**ACTIVITY:** Set down, please, without alteration, the lines of the entries below from the first through the one containing "No spin polarisation".

══════
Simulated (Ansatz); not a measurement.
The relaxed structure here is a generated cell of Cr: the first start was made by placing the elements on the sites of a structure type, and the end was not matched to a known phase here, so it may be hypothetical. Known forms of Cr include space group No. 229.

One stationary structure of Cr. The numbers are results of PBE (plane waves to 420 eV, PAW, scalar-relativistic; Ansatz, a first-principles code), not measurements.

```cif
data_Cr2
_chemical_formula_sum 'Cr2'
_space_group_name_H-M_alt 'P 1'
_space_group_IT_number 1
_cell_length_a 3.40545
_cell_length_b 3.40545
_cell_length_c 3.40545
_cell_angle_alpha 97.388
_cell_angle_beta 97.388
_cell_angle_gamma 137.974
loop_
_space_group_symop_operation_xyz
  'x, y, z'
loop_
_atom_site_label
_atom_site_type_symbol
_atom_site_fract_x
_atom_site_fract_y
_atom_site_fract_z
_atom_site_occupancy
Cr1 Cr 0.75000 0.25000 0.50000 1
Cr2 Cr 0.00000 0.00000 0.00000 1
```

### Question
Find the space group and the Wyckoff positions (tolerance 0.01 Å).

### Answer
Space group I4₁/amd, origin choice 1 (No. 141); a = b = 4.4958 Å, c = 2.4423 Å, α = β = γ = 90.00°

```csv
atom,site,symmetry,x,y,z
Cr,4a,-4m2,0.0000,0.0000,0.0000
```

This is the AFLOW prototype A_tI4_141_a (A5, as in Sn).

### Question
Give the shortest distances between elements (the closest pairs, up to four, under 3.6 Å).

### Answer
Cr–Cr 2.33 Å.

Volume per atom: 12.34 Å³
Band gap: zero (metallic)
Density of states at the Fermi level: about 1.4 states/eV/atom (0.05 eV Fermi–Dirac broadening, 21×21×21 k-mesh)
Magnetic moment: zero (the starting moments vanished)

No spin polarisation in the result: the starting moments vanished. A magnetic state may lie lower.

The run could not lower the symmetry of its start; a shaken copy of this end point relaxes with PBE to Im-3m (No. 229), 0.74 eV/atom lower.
══════

**WRITTEN RESPONSE:**
Simulated (Ansatz); not a measurement.
The relaxed structure here is a generated cell of Cr: the first start was made by placing the elements on the sites of a structure type, and the end was not matched to a known phase here, so it may be hypothetical. Known forms of Cr include space group No. 229.

One stationary structure of Cr. The numbers are results of PBE (plane waves to 420 eV, PAW, scalar-relativistic; Ansatz, a first-principles code), not measurements.

```cif
data_Cr2
_chemical_formula_sum 'Cr2'
_space_group_name_H-M_alt 'P 1'
_space_group_IT_number 1
_cell_length_a 3.40545
_cell_length_b 3.40545
_cell_length_c 3.40545
_cell_angle_alpha 97.388
_cell_angle_beta 97.388
_cell_angle_gamma 137.974
loop_
_space_group_symop_operation_xyz
  'x, y, z'
loop_
_atom_site_label
_atom_site_type_symbol
_atom_site_fract_x
_atom_site_fract_y
_atom_site_fract_z
_atom_site_occupancy
Cr1 Cr 0.75000 0.25000 0.50000 1
Cr2 Cr 0.00000 0.00000 0.00000 1
```

### Question
Find the space group and the Wyckoff positions (tolerance 0.01 Å).

### Answer
Space group I4₁/amd, origin choice 1 (No. 141); a = b = 4.4958 Å, c = 2.4423 Å, α = β = γ = 90.00°

```csv
atom,site,symmetry,x,y,z
Cr,4a,-4m2,0.0000,0.0000,0.0000
```

This is the AFLOW prototype A_tI4_141_a (A5, as in Sn).

### Question
Give the shortest distances between elements (the closest pairs, up to four, under 3.6 Å).

### Answer
Cr–Cr 2.33 Å.

Volume per atom: 12.34 Å³
Band gap: zero (metallic)
Density of states at the Fermi level: about 1.4 states/eV/atom (0.05 eV Fermi–Dirac broadening, 21×21×21 k-mesh)
Magnetic moment: zero (the starting moments vanished)

No spin polarisation in the result: the starting moments vanished. A magnetic state may lie lower.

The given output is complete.